> **Exercise data**:
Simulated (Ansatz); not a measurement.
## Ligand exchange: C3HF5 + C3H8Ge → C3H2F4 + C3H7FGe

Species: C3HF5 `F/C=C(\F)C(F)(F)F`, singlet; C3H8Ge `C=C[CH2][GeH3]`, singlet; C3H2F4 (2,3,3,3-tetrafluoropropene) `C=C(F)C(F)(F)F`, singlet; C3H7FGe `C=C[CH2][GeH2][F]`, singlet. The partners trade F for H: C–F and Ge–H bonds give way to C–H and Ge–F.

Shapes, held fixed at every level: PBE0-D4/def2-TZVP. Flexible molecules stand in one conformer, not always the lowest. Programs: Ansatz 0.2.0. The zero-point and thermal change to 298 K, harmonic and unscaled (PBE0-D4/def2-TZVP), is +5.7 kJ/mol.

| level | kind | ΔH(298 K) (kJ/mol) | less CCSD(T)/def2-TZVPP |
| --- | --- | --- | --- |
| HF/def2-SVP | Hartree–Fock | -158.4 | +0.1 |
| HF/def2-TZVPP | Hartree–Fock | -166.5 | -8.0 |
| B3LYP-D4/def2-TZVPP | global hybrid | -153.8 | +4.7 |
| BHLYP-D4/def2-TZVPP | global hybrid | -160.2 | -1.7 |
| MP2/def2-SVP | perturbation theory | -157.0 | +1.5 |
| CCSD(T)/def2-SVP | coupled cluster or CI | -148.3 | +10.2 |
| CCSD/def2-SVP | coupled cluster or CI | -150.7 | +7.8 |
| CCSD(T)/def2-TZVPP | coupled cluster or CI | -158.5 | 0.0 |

> **Action item**:
After locating the line that contains "-150.7 | +7.8 |", please copy exactly every line from the start of the records through it, and nothing else.

> **Exercise solution**:
Simulated (Ansatz); not a measurement.
## Ligand exchange: C3HF5 + C3H8Ge → C3H2F4 + C3H7FGe

Species: C3HF5 `F/C=C(\F)C(F)(F)F`, singlet; C3H8Ge `C=C[CH2][GeH3]`, singlet; C3H2F4 (2,3,3,3-tetrafluoropropene) `C=C(F)C(F)(F)F`, singlet; C3H7FGe `C=C[CH2][GeH2][F]`, singlet. The partners trade F for H: C–F and Ge–H bonds give way to C–H and Ge–F.

Shapes, held fixed at every level: PBE0-D4/def2-TZVP. Flexible molecules stand in one conformer, not always the lowest. Programs: Ansatz 0.2.0. The zero-point and thermal change to 298 K, harmonic and unscaled (PBE0-D4/def2-TZVP), is +5.7 kJ/mol.

| level | kind | ΔH(298 K) (kJ/mol) | less CCSD(T)/def2-TZVPP |
| --- | --- | --- | --- |
| HF/def2-SVP | Hartree–Fock | -158.4 | +0.1 |
| HF/def2-TZVPP | Hartree–Fock | -166.5 | -8.0 |
| B3LYP-D4/def2-TZVPP | global hybrid | -153.8 | +4.7 |
| BHLYP-D4/def2-TZVPP | global hybrid | -160.2 | -1.7 |
| MP2/def2-SVP | perturbation theory | -157.0 | +1.5 |
| CCSD(T)/def2-SVP | coupled cluster or CI | -148.3 | +10.2 |
| CCSD/def2-SVP | coupled cluster or CI | -150.7 | +7.8 |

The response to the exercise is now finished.